## DATASET RECORDS
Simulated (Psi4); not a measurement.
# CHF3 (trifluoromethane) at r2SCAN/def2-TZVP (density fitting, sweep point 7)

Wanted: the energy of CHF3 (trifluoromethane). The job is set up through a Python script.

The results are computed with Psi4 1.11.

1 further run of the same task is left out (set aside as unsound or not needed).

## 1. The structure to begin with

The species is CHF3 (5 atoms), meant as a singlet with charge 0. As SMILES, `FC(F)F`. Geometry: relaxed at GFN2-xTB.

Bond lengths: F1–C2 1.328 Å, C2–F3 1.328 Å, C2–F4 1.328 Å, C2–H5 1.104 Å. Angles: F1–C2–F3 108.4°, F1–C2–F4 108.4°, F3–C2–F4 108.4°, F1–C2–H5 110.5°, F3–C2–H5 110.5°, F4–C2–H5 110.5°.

## WORK INSTRUCTION
Each entry above, in full, should be output exactly as it reads.

## WRITTEN SOLUTION
Simulated (Psi4); not a measurement.
# CHF3 (trifluoromethane) at r2SCAN/def2-TZVP (density fitting, sweep point 7)

Wanted: the energy of CHF3 (trifluoromethane). The job is set up through a Python script.

The results are computed with Psi4 1.11.

1 further run of the same task is left out (set aside as unsound or not needed).

## 1. The structure to begin with

The species is CHF3 (5 atoms), meant as a singlet with charge 0. As SMILES, `FC(F)F`. Geometry: relaxed at GFN2-xTB.

Bond lengths: F1–C2 1.328 Å, C2–F3 1.328 Å, C2–F4 1.328 Å, C2–H5 1.104 Å. Angles: F1–C2–F3 108.4°, F1–C2–F4 108.4°, F3–C2–F4 108.4°, F1–C2–H5 110.5°, F3–C2–H5 110.5°, F4–C2–H5 110.5°.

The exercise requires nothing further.